# Data under study:
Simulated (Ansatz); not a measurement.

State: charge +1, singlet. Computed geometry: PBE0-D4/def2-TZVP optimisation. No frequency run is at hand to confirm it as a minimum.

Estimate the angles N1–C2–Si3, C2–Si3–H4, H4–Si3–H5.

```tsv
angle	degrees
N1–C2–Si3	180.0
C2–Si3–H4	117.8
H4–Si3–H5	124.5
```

# Action item:
Exactly as shown above, return every record.

# Written answer:
Simulated (Ansatz); not a measurement.

State: charge +1, singlet. Computed geometry: PBE0-D4/def2-TZVP optimisation. No frequency run is at hand to confirm it as a minimum.

Estimate the angles N1–C2–Si3, C2–Si3–H4, H4–Si3–H5.

```tsv
angle	degrees
N1–C2–Si3	180.0
C2–Si3–H4	117.8
H4–Si3–H5	124.5
```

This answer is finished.